* **WORK ITEM**:
Output, please, exactly those lines of the listing that come before the line with "Write an input that produces this run.", along with that line itself.

*** Begin section ***

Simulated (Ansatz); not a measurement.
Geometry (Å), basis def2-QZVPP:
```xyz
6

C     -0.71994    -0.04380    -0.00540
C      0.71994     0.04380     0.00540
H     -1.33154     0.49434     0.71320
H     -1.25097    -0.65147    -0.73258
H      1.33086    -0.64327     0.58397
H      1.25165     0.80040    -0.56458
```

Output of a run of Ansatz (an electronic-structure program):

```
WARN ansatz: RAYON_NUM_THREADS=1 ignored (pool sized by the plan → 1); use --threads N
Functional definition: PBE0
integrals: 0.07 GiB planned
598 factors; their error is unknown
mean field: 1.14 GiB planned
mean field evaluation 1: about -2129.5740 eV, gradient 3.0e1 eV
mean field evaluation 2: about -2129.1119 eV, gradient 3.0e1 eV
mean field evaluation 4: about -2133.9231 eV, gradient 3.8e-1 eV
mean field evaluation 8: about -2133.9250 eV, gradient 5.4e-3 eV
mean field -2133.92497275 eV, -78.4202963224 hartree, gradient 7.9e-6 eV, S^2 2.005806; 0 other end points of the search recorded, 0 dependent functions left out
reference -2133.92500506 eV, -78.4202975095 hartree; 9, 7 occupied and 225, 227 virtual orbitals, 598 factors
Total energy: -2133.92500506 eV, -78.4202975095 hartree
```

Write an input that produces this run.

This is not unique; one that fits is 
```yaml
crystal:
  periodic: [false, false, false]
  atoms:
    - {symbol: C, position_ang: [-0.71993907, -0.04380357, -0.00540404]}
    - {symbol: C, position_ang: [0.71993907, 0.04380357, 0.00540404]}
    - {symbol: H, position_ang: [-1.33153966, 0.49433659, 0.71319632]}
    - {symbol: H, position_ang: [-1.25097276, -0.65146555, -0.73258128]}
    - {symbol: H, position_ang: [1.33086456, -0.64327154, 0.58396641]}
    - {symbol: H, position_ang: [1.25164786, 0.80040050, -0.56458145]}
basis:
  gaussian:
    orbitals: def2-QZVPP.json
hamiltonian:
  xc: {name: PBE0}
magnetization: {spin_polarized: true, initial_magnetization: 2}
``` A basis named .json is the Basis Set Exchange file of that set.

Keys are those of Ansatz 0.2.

*** End section ***

* **SOLUTION**:
Simulated (Ansatz); not a measurement.
Geometry (Å), basis def2-QZVPP:
```xyz
6

C     -0.71994    -0.04380    -0.00540
C      0.71994     0.04380     0.00540
H     -1.33154     0.49434     0.71320
H     -1.25097    -0.65147    -0.73258
H      1.33086    -0.64327     0.58397
H      1.25165     0.80040    -0.56458
```

Output of a run of Ansatz (an electronic-structure program):

```
WARN ansatz: RAYON_NUM_THREADS=1 ignored (pool sized by the plan → 1); use --threads N
Functional definition: PBE0
integrals: 0.07 GiB planned
598 factors; their error is unknown
mean field: 1.14 GiB planned
mean field evaluation 1: about -2129.5740 eV, gradient 3.0e1 eV
mean field evaluation 2: about -2129.1119 eV, gradient 3.0e1 eV
mean field evaluation 4: about -2133.9231 eV, gradient 3.8e-1 eV
mean field evaluation 8: about -2133.9250 eV, gradient 5.4e-3 eV
mean field -2133.92497275 eV, -78.4202963224 hartree, gradient 7.9e-6 eV, S^2 2.005806; 0 other end points of the search recorded, 0 dependent functions left out
reference -2133.92500506 eV, -78.4202975095 hartree; 9, 7 occupied and 225, 227 virtual orbitals, 598 factors
Total energy: -2133.92500506 eV, -78.4202975095 hartree
```

Write an input that produces this run.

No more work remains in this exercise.